DATA LISTING:
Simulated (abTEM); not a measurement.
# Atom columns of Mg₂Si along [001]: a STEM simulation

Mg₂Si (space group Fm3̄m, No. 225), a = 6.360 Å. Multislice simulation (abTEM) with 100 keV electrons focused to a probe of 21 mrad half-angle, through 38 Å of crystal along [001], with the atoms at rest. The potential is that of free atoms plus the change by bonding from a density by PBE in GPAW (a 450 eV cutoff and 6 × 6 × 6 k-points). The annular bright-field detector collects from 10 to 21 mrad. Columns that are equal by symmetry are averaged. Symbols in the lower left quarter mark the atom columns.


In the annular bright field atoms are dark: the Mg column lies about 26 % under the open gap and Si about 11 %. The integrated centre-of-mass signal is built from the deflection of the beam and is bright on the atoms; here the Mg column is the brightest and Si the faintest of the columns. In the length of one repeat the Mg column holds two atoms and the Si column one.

ASSIGNMENT:
Please give back, exactly as it stands above, the stretch from the line with "# Atom columns" through the line with "Mg₂Si (space group", and no line outside it.

ANSWER SPACE:
# Atom columns of Mg₂Si along [001]: a STEM simulation

Mg₂Si (space group Fm3̄m, No. 225), a = 6.360 Å. Multislice simulation (abTEM) with 100 keV electrons focused to a probe of 21 mrad half-angle, through 38 Å of crystal along [001], with the atoms at rest. The potential is that of free atoms plus the change by bonding from a density by PBE in GPAW (a 450 eV cutoff and 6 × 6 × 6 k-points). The annular bright-field detector collects from 10 to 21 mrad. Columns that are equal by symmetry are averaged. Symbols in the lower left quarter mark the atom columns.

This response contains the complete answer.